==== Information given

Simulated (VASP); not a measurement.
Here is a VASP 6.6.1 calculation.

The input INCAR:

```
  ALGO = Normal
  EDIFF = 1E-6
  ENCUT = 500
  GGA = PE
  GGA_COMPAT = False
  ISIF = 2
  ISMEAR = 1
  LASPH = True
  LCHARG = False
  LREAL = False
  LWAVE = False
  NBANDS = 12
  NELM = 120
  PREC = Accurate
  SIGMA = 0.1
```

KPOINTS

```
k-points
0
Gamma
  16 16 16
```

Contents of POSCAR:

========

* [Work request] Output every record without changing any wording.

* [Exercise output]
Simulated (VASP); not a measurement.
Here is a VASP 6.6.1 calculation.

The input INCAR:

```
  ALGO = Normal
  EDIFF = 1E-6
  ENCUT = 500
  GGA = PE
  GGA_COMPAT = False
  ISIF = 2
  ISMEAR = 1
  LASPH = True
  LCHARG = False
  LREAL = False
  LWAVE = False
  NBANDS = 12
  NELM = 120
  PREC = Accurate
  SIGMA = 0.1
```

KPOINTS

```
k-points
0
Gamma
  16 16 16
```

Contents of POSCAR:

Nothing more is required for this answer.